◆ ◆ ◆ ◆ ◆ ◆ ◆

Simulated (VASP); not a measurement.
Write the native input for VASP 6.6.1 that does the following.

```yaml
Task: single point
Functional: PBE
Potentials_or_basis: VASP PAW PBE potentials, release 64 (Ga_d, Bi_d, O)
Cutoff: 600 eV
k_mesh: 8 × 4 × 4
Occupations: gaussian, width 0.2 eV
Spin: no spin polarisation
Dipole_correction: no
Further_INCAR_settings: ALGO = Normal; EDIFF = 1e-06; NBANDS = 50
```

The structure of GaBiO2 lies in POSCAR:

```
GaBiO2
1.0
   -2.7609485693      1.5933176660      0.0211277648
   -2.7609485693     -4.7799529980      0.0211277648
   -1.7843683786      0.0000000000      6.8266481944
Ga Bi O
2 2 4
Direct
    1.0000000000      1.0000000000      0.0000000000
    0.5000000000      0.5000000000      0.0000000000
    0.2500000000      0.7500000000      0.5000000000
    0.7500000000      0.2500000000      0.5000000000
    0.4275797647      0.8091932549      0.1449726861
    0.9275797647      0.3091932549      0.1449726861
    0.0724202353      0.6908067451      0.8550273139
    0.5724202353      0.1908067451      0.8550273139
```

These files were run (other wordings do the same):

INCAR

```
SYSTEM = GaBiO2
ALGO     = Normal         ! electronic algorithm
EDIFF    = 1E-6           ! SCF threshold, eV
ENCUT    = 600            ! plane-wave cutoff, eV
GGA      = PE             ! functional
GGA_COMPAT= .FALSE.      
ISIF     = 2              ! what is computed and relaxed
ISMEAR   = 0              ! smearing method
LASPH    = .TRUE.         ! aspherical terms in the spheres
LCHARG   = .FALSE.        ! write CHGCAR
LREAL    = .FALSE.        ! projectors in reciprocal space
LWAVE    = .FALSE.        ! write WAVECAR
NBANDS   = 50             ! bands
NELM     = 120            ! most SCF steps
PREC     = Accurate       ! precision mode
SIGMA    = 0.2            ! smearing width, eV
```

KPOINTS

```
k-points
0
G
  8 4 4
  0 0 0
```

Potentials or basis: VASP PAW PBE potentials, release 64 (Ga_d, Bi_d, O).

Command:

◆ ◆ ◆ ◆ ◆ ◆ ◆

Reproduce, exactly and without additions, the run of lines from the start of the listing above to the line bearing "Potentials or basis: VASP", inclusive.

Simulated (VASP); not a measurement.
Write the native input for VASP 6.6.1 that does the following.

```yaml
Task: single point
Functional: PBE
Potentials_or_basis: VASP PAW PBE potentials, release 64 (Ga_d, Bi_d, O)
Cutoff: 600 eV
k_mesh: 8 × 4 × 4
Occupations: gaussian, width 0.2 eV
Spin: no spin polarisation
Dipole_correction: no
Further_INCAR_settings: ALGO = Normal; EDIFF = 1e-06; NBANDS = 50
```

The structure of GaBiO2 lies in POSCAR:

```
GaBiO2
1.0
   -2.7609485693      1.5933176660      0.0211277648
   -2.7609485693     -4.7799529980      0.0211277648
   -1.7843683786      0.0000000000      6.8266481944
Ga Bi O
2 2 4
Direct
    1.0000000000      1.0000000000      0.0000000000
    0.5000000000      0.5000000000      0.0000000000
    0.2500000000      0.7500000000      0.5000000000
    0.7500000000      0.2500000000      0.5000000000
    0.4275797647      0.8091932549      0.1449726861
    0.9275797647      0.3091932549      0.1449726861
    0.0724202353      0.6908067451      0.8550273139
    0.5724202353      0.1908067451      0.8550273139
```

These files were run (other wordings do the same):

INCAR

```
SYSTEM = GaBiO2
ALGO     = Normal         ! electronic algorithm
EDIFF    = 1E-6           ! SCF threshold, eV
ENCUT    = 600            ! plane-wave cutoff, eV
GGA      = PE             ! functional
GGA_COMPAT= .FALSE.      
ISIF     = 2              ! what is computed and relaxed
ISMEAR   = 0              ! smearing method
LASPH    = .TRUE.         ! aspherical terms in the spheres
LCHARG   = .FALSE.        ! write CHGCAR
LREAL    = .FALSE.        ! projectors in reciprocal space
LWAVE    = .FALSE.        ! write WAVECAR
NBANDS   = 50             ! bands
NELM     = 120            ! most SCF steps
PREC     = Accurate       ! precision mode
SIGMA    = 0.2            ! smearing width, eV
```

KPOINTS

```
k-points
0
G
  8 4 4
  0 0 0
```

Potentials or basis: VASP PAW PBE potentials, release 64 (Ga_d, Bi_d, O).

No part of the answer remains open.